Data excerpts section start

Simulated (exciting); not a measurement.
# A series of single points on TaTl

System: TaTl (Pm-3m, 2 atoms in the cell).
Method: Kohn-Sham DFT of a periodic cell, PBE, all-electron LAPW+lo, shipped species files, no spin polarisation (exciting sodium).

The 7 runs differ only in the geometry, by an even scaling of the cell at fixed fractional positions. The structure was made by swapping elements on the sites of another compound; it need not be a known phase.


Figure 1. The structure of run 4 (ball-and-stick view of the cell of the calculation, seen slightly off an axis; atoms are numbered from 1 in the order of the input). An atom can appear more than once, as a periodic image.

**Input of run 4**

Data excerpts section end

**Task item**
The reply is to be an exact copy of the listing.

**Response**
Simulated (exciting); not a measurement.
# A series of single points on TaTl

System: TaTl (Pm-3m, 2 atoms in the cell).
Method: Kohn-Sham DFT of a periodic cell, PBE, all-electron LAPW+lo, shipped species files, no spin polarisation (exciting sodium).

The 7 runs differ only in the geometry, by an even scaling of the cell at fixed fractional positions. The structure was made by swapping elements on the sites of another compound; it need not be a known phase.


Figure 1. The structure of run 4 (ball-and-stick view of the cell of the calculation, seen slightly off an axis; atoms are numbered from 1 in the order of the input). An atom can appear more than once, as a periodic image.

**Input of run 4**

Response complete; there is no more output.